Top of Dataset records
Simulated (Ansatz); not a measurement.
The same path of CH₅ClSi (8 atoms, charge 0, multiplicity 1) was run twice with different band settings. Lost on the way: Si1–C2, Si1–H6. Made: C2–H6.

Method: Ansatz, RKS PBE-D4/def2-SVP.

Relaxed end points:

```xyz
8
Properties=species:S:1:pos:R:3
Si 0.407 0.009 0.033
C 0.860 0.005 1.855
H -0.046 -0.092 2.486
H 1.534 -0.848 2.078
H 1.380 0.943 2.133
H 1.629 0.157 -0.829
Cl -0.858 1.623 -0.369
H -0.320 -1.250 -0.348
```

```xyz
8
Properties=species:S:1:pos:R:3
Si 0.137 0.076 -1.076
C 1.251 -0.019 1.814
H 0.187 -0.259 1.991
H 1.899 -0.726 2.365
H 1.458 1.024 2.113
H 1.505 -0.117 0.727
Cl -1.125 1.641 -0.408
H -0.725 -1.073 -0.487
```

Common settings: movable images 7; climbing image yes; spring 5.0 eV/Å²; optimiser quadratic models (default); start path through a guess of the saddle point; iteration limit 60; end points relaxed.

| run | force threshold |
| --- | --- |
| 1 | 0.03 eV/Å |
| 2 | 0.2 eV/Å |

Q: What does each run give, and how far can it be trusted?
Bottom of Dataset records

> _Work instruction_
Set down the whole listing again. Keep every word as it is.

> _Response_
Simulated (Ansatz); not a measurement.
The same path of CH₅ClSi (8 atoms, charge 0, multiplicity 1) was run twice with different band settings. Lost on the way: Si1–C2, Si1–H6. Made: C2–H6.

Method: Ansatz, RKS PBE-D4/def2-SVP.

Relaxed end points:

```xyz
8
Properties=species:S:1:pos:R:3
Si 0.407 0.009 0.033
C 0.860 0.005 1.855
H -0.046 -0.092 2.486
H 1.534 -0.848 2.078
H 1.380 0.943 2.133
H 1.629 0.157 -0.829
Cl -0.858 1.623 -0.369
H -0.320 -1.250 -0.348
```

```xyz
8
Properties=species:S:1:pos:R:3
Si 0.137 0.076 -1.076
C 1.251 -0.019 1.814
H 0.187 -0.259 1.991
H 1.899 -0.726 2.365
H 1.458 1.024 2.113
H 1.505 -0.117 0.727
Cl -1.125 1.641 -0.408
H -0.725 -1.073 -0.487
```

Common settings: movable images 7; climbing image yes; spring 5.0 eV/Å²; optimiser quadratic models (default); start path through a guess of the saddle point; iteration limit 60; end points relaxed.

| run | force threshold |
| --- | --- |
| 1 | 0.03 eV/Å |
| 2 | 0.2 eV/Å |

Q: What does each run give, and how far can it be trusted?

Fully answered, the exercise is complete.